EXERCISE -> Working from the records below, repeat exactly the lines starting at the line that contains "Take a 10-atom" and ending at the line that contains "- Cd on a Ti site, pressure: 11.7 GPa", inclusive.

GIVEN INFORMATION ->
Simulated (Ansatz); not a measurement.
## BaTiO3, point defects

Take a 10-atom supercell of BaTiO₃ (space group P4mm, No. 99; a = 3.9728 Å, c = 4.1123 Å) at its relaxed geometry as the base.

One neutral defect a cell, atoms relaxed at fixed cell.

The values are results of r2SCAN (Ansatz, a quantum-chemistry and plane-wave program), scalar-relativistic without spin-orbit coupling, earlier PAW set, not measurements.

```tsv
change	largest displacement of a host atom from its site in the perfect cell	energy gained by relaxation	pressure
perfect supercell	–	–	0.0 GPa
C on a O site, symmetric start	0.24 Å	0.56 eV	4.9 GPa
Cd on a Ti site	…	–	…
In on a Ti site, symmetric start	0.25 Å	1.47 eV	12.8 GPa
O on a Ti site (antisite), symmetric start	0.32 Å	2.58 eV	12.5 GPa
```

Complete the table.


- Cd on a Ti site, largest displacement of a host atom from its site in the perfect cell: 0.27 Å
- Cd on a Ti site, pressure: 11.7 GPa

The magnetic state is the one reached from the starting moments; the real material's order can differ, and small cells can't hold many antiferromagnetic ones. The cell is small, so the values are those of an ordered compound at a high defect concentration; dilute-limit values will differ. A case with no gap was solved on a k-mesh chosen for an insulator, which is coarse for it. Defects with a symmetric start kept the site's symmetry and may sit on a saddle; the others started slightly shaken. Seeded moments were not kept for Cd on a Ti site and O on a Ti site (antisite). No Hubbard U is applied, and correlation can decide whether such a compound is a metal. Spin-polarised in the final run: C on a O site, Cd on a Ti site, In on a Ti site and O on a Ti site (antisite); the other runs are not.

EXERCISE ANSWER ->
Take a 10-atom supercell of BaTiO₃ (space group P4mm, No. 99; a = 3.9728 Å, c = 4.1123 Å) at its relaxed geometry as the base.

One neutral defect a cell, atoms relaxed at fixed cell.

The values are results of r2SCAN (Ansatz, a quantum-chemistry and plane-wave program), scalar-relativistic without spin-orbit coupling, earlier PAW set, not measurements.

```tsv
change	largest displacement of a host atom from its site in the perfect cell	energy gained by relaxation	pressure
perfect supercell	–	–	0.0 GPa
C on a O site, symmetric start	0.24 Å	0.56 eV	4.9 GPa
Cd on a Ti site	…	–	…
In on a Ti site, symmetric start	0.25 Å	1.47 eV	12.8 GPa
O on a Ti site (antisite), symmetric start	0.32 Å	2.58 eV	12.5 GPa
```

Complete the table.


- Cd on a Ti site, largest displacement of a host atom from its site in the perfect cell: 0.27 Å
- Cd on a Ti site, pressure: 11.7 GPa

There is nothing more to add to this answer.